=== Required action ===
Reproduce, exactly and in full, only the lines below from the one containing "The calculation used" through the one containing "### Which frame is the transition state?".

=== Dataset records ===
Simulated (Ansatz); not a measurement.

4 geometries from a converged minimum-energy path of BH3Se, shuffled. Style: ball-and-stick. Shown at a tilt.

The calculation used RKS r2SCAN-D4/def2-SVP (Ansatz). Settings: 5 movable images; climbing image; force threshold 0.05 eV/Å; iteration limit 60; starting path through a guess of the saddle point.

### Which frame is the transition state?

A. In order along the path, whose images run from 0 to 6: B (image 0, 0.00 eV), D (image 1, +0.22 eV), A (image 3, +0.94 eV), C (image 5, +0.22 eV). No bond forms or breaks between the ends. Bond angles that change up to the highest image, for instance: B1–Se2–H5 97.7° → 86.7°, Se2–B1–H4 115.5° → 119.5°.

=== Answer box ===
The calculation used RKS r2SCAN-D4/def2-SVP (Ansatz). Settings: 5 movable images; climbing image; force threshold 0.05 eV/Å; iteration limit 60; starting path through a guess of the saddle point.

### Which frame is the transition state?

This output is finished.